> [Assignment]:
Each of the records below must be reproduced verbatim.

+ + + +

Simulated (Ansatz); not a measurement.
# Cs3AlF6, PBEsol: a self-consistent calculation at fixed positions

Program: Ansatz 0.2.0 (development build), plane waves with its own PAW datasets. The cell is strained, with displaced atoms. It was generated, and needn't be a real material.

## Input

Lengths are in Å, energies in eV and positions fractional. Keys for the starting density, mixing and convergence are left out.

+ + + +

> [Exercise response]:
Simulated (Ansatz); not a measurement.
# Cs3AlF6, PBEsol: a self-consistent calculation at fixed positions

Program: Ansatz 0.2.0 (development build), plane waves with its own PAW datasets. The cell is strained, with displaced atoms. It was generated, and needn't be a real material.

## Input

Lengths are in Å, energies in eV and positions fractional. Keys for the starting density, mixing and convergence are left out.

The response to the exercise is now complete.